§ **Work instruction**:
Please reproduce the following records exactly as they appear.

---------- Record extracts

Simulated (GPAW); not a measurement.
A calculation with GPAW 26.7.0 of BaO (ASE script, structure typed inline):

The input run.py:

--------------------

§ **Exercise result**:
Simulated (GPAW); not a measurement.
A calculation with GPAW 26.7.0 of BaO (ASE script, structure typed inline):

The input run.py:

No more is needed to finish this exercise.